**REQUIREMENT:** Stopping at the line that holds "## (3) Bands along the symmetry lines", repeat the lines below exactly, starting from the very first and including that final line.

LISTED RECORDS below:

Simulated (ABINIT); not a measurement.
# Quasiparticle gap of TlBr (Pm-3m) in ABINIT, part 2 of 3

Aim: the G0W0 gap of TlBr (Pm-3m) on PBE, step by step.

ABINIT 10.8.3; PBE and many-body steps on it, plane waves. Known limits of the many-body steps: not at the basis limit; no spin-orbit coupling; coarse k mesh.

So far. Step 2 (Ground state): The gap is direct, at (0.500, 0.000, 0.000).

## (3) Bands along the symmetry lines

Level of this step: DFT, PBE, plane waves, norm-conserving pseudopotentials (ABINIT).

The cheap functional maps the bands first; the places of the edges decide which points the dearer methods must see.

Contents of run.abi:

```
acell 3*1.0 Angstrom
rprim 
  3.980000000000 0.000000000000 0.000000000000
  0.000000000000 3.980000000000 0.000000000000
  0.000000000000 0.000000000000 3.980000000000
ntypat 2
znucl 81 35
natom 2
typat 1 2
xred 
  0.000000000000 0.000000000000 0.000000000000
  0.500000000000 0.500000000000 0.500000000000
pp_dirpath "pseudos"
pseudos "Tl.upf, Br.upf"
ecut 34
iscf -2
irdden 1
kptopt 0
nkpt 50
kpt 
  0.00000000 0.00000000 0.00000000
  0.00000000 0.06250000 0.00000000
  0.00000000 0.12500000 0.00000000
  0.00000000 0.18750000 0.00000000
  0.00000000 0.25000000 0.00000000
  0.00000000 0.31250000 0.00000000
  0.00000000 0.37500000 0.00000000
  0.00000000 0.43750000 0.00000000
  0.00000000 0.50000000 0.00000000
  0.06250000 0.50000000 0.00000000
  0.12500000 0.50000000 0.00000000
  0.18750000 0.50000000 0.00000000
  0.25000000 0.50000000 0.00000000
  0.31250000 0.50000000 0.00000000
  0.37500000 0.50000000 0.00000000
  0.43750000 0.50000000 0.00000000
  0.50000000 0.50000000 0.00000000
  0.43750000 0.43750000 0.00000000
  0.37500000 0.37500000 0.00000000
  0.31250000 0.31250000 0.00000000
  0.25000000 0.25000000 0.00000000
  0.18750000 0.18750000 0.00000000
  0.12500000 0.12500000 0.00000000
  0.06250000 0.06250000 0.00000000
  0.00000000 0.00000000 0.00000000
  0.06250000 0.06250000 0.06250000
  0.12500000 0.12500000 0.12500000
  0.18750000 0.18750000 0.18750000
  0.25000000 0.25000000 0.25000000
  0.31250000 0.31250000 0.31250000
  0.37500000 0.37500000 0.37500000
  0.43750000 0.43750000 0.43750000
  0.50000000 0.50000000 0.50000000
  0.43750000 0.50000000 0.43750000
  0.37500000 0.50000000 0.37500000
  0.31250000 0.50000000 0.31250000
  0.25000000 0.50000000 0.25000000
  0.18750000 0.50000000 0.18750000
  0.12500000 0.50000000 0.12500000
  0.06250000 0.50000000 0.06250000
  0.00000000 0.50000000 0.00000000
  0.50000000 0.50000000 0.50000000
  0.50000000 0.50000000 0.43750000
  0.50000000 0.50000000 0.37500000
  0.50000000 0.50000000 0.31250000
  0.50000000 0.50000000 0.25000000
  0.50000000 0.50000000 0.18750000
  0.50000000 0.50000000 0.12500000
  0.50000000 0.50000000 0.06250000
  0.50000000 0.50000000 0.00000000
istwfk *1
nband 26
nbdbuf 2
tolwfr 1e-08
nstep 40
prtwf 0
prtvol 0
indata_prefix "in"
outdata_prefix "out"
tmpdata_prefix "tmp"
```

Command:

End of LISTED RECORDS.

**YOUR RESPONSE:**
Simulated (ABINIT); not a measurement.
# Quasiparticle gap of TlBr (Pm-3m) in ABINIT, part 2 of 3

Aim: the G0W0 gap of TlBr (Pm-3m) on PBE, step by step.

ABINIT 10.8.3; PBE and many-body steps on it, plane waves. Known limits of the many-body steps: not at the basis limit; no spin-orbit coupling; coarse k mesh.

So far. Step 2 (Ground state): The gap is direct, at (0.500, 0.000, 0.000).

## (3) Bands along the symmetry lines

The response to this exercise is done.